* _Raw data_:
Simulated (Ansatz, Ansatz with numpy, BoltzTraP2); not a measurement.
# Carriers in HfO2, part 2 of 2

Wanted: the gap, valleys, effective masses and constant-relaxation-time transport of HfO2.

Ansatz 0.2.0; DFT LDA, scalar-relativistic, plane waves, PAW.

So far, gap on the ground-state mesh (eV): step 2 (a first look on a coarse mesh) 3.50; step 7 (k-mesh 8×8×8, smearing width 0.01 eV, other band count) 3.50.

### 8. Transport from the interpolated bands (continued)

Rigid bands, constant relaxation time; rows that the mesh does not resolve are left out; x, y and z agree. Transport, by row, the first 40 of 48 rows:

* _Assignment_: Every entry in the listing above is to be repeated verbatim.

* _Response area_:
Simulated (Ansatz, Ansatz with numpy, BoltzTraP2); not a measurement.
# Carriers in HfO2, part 2 of 2

Wanted: the gap, valleys, effective masses and constant-relaxation-time transport of HfO2.

Ansatz 0.2.0; DFT LDA, scalar-relativistic, plane waves, PAW.

So far, gap on the ground-state mesh (eV): step 2 (a first look on a coarse mesh) 3.50; step 7 (k-mesh 8×8×8, smearing width 0.01 eV, other band count) 3.50.

### 8. Transport from the interpolated bands (continued)

Rigid bands, constant relaxation time; rows that the mesh does not resolve are left out; x, y and z agree. Transport, by row, the first 40 of 48 rows:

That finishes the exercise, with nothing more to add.